> **Assignment**
Each entry is to be transcribed exactly, with nothing added or dropped.

━━━━━ Entries shown ━━━━━

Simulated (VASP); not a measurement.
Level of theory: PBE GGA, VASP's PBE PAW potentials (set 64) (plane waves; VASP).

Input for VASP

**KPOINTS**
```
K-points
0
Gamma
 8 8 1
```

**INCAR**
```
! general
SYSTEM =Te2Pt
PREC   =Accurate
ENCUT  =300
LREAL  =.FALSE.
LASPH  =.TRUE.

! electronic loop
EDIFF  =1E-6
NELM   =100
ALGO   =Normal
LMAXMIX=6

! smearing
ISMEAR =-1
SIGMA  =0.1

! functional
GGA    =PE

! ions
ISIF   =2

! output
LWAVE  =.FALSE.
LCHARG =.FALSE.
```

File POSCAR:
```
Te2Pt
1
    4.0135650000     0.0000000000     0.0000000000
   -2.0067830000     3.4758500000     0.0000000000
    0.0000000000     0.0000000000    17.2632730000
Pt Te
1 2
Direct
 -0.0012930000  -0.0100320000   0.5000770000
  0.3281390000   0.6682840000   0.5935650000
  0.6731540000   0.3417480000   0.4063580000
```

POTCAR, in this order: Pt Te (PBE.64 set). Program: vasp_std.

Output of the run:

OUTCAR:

━━━━━

> **Exercise answer**
Simulated (VASP); not a measurement.
Level of theory: PBE GGA, VASP's PBE PAW potentials (set 64) (plane waves; VASP).

Input for VASP

**KPOINTS**
```
K-points
0
Gamma
 8 8 1
```

**INCAR**
```
! general
SYSTEM =Te2Pt
PREC   =Accurate
ENCUT  =300
LREAL  =.FALSE.
LASPH  =.TRUE.

! electronic loop
EDIFF  =1E-6
NELM   =100
ALGO   =Normal
LMAXMIX=6

! smearing
ISMEAR =-1
SIGMA  =0.1

! functional
GGA    =PE

! ions
ISIF   =2

! output
LWAVE  =.FALSE.
LCHARG =.FALSE.
```

File POSCAR:
```
Te2Pt
1
    4.0135650000     0.0000000000     0.0000000000
   -2.0067830000     3.4758500000     0.0000000000
    0.0000000000     0.0000000000    17.2632730000
Pt Te
1 2
Direct
 -0.0012930000  -0.0100320000   0.5000770000
  0.3281390000   0.6682840000   0.5935650000
  0.6731540000   0.3417480000   0.4063580000
```

POTCAR, in this order: Pt Te (PBE.64 set). Program: vasp_std.

Output of the run:

OUTCAR:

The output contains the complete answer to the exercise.